## Work task
Look through the records below for the line with "[Logs are printed". Return that line and each one after it up to and including the line with "[Hosts, paths, dates, database", exactly.

*** Begin section ***

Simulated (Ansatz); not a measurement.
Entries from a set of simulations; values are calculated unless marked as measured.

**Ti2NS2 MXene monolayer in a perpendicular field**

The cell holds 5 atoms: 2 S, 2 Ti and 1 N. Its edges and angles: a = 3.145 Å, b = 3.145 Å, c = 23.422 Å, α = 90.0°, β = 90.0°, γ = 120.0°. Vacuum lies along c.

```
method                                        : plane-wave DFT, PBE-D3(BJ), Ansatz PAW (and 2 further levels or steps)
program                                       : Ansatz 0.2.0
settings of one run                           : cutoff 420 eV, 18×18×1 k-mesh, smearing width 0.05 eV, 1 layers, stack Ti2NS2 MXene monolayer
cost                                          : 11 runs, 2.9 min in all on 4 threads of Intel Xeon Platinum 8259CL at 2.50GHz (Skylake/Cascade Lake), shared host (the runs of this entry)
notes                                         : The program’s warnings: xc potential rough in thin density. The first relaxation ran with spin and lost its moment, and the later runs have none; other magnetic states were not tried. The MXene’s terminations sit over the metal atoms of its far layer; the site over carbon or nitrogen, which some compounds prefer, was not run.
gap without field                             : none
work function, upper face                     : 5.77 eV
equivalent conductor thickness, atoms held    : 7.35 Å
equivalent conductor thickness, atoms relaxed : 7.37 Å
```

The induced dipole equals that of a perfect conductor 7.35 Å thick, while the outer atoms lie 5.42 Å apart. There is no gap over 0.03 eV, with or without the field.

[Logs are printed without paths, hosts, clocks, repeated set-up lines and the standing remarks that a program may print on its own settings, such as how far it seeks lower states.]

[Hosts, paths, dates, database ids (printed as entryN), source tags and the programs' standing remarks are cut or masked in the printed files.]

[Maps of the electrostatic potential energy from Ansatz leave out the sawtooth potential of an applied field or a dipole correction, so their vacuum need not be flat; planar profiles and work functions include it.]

*** End section ***

## Task answer
[Logs are printed without paths, hosts, clocks, repeated set-up lines and the standing remarks that a program may print on its own settings, such as how far it seeks lower states.]

[Hosts, paths, dates, database ids (printed as entryN), source tags and the programs' standing remarks are cut or masked in the printed files.]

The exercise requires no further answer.